Look through the material below. Return exactly the lines from the one with "K 1 | 7.86 |" through the one with "11.1 | -0.44 |", both included.

++++++++

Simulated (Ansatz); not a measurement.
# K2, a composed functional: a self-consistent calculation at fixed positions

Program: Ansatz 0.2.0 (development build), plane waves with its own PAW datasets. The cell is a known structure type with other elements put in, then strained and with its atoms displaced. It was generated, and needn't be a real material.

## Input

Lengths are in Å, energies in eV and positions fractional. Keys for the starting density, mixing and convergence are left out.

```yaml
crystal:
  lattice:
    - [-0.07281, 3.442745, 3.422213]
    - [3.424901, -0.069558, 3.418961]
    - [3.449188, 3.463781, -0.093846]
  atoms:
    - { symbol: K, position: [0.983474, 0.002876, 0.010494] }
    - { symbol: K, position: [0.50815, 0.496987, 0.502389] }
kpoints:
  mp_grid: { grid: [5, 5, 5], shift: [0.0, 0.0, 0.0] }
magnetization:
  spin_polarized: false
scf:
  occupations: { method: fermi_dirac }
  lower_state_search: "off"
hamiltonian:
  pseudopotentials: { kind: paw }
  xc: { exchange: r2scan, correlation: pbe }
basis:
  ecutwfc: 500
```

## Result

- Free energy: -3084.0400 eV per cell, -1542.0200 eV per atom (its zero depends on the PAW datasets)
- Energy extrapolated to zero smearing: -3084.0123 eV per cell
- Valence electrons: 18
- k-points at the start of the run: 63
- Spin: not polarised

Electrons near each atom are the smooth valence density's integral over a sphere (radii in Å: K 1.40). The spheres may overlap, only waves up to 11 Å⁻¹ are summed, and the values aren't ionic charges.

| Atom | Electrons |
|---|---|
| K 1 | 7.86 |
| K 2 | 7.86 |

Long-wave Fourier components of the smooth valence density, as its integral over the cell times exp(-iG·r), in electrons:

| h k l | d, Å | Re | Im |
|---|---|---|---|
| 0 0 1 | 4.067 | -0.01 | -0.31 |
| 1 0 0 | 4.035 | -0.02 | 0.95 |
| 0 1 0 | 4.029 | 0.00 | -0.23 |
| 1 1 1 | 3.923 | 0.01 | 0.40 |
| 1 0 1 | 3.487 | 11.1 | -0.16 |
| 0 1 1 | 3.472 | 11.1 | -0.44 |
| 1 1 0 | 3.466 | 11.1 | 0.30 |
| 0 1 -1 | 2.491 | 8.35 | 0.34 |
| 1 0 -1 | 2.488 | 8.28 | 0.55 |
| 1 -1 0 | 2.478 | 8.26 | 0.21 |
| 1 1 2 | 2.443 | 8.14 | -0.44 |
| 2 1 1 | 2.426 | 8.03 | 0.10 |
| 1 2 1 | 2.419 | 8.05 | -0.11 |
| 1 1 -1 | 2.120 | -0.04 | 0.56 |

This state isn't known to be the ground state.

++++++++

WRITTEN RESPONSE:
| K 1 | 7.86 |
| K 2 | 7.86 |

Long-wave Fourier components of the smooth valence density, as its integral over the cell times exp(-iG·r), in electrons:

| h k l | d, Å | Re | Im |
|---|---|---|---|
| 0 0 1 | 4.067 | -0.01 | -0.31 |
| 1 0 0 | 4.035 | -0.02 | 0.95 |
| 0 1 0 | 4.029 | 0.00 | -0.23 |
| 1 1 1 | 3.923 | 0.01 | 0.40 |
| 1 0 1 | 3.487 | 11.1 | -0.16 |
| 0 1 1 | 3.472 | 11.1 | -0.44 |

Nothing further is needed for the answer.